■ Work request: Retype each line of the listing below, word for word.

■ Dataset excerpts:
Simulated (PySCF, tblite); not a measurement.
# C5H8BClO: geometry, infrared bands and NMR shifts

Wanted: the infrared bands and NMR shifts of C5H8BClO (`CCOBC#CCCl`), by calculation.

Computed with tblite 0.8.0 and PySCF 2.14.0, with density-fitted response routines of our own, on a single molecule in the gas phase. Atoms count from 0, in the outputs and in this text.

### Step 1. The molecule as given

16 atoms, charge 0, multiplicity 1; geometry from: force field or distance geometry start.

■ Written answer:
Simulated (PySCF, tblite); not a measurement.
# C5H8BClO: geometry, infrared bands and NMR shifts

Wanted: the infrared bands and NMR shifts of C5H8BClO (`CCOBC#CCCl`), by calculation.

Computed with tblite 0.8.0 and PySCF 2.14.0, with density-fitted response routines of our own, on a single molecule in the gas phase. Atoms count from 0, in the outputs and in this text.

### Step 1. The molecule as given

16 atoms, charge 0, multiplicity 1; geometry from: force field or distance geometry start.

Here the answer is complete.